**Exercise:** Could you restate every line of the data word for word?

___ Supplied material ___

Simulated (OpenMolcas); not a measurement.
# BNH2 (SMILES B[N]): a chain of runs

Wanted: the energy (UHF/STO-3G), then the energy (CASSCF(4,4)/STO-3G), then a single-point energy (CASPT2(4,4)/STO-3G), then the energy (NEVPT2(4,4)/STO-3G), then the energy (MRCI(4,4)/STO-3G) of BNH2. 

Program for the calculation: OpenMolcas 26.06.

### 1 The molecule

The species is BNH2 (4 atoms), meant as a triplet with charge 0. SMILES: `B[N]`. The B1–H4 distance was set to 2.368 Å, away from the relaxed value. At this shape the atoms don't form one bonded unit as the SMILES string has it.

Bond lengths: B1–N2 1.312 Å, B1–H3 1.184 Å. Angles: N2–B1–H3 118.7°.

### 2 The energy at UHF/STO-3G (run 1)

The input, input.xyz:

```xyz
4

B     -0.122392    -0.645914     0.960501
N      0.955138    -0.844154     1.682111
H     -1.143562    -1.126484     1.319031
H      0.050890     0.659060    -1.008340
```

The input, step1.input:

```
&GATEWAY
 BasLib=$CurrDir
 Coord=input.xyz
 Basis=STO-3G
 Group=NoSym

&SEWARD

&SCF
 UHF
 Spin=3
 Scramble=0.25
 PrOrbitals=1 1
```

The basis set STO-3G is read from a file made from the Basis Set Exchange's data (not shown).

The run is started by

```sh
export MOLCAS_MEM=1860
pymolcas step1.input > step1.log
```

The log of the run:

___

**Expected answer:**
Simulated (OpenMolcas); not a measurement.
# BNH2 (SMILES B[N]): a chain of runs

Wanted: the energy (UHF/STO-3G), then the energy (CASSCF(4,4)/STO-3G), then a single-point energy (CASPT2(4,4)/STO-3G), then the energy (NEVPT2(4,4)/STO-3G), then the energy (MRCI(4,4)/STO-3G) of BNH2. 

Program for the calculation: OpenMolcas 26.06.

### 1 The molecule

The species is BNH2 (4 atoms), meant as a triplet with charge 0. SMILES: `B[N]`. The B1–H4 distance was set to 2.368 Å, away from the relaxed value. At this shape the atoms don't form one bonded unit as the SMILES string has it.

Bond lengths: B1–N2 1.312 Å, B1–H3 1.184 Å. Angles: N2–B1–H3 118.7°.

### 2 The energy at UHF/STO-3G (run 1)

The input, input.xyz:

```xyz
4

B     -0.122392    -0.645914     0.960501
N      0.955138    -0.844154     1.682111
H     -1.143562    -1.126484     1.319031
H      0.050890     0.659060    -1.008340
```

The input, step1.input:

```
&GATEWAY
 BasLib=$CurrDir
 Coord=input.xyz
 Basis=STO-3G
 Group=NoSym

&SEWARD

&SCF
 UHF
 Spin=3
 Scramble=0.25
 PrOrbitals=1 1
```

The basis set STO-3G is read from a file made from the Basis Set Exchange's data (not shown).

The run is started by

```sh
export MOLCAS_MEM=1860
pymolcas step1.input > step1.log
```

The log of the run:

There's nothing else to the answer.